=== Section Start ===

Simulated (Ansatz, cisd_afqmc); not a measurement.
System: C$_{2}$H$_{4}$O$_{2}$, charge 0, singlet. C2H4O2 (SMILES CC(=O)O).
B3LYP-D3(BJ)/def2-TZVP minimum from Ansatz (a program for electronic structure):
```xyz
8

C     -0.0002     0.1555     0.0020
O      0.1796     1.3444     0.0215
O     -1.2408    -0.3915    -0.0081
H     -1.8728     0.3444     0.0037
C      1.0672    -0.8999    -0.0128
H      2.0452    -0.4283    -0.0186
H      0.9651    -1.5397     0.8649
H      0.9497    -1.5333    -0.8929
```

=== Section End ===

Each record needs to be copied out again, letter for letter.

Simulated (Ansatz, cisd_afqmc); not a measurement.
System: C$_{2}$H$_{4}$O$_{2}$, charge 0, singlet. C2H4O2 (SMILES CC(=O)O).
B3LYP-D3(BJ)/def2-TZVP minimum from Ansatz (a program for electronic structure):
```xyz
8

C     -0.0002     0.1555     0.0020
O      0.1796     1.3444     0.0215
O     -1.2408    -0.3915    -0.0081
H     -1.8728     0.3444     0.0037
C      1.0672    -0.8999    -0.0128
H      2.0452    -0.4283    -0.0186
H      0.9651    -1.5397     0.8649
H      0.9497    -1.5333    -0.8929
```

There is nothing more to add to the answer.